◆ ◆ ◆ ◆

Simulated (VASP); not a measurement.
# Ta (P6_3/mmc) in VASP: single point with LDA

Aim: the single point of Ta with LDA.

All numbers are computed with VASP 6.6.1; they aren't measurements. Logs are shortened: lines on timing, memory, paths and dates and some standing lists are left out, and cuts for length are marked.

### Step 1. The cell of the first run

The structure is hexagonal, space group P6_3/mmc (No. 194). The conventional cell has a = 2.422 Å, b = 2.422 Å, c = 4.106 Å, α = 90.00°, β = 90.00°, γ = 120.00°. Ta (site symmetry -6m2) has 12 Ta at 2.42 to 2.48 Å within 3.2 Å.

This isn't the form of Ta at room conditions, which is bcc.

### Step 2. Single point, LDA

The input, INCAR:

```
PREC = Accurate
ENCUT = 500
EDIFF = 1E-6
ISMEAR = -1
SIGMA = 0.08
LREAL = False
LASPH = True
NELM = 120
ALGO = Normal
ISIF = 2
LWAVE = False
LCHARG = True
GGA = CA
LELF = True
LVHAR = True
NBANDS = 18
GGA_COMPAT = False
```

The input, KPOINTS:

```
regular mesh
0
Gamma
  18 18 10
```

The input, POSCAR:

◆ ◆ ◆ ◆

**Assigned task:**
Word for word, restate the lines above from the line containing "# Ta (P6_3/mmc)" through the line containing "### Step 1. The cell of the first run", with both included and nothing else.

**Exercise solution:**
# Ta (P6_3/mmc) in VASP: single point with LDA

Aim: the single point of Ta with LDA.

All numbers are computed with VASP 6.6.1; they aren't measurements. Logs are shortened: lines on timing, memory, paths and dates and some standing lists are left out, and cuts for length are marked.

### Step 1. The cell of the first run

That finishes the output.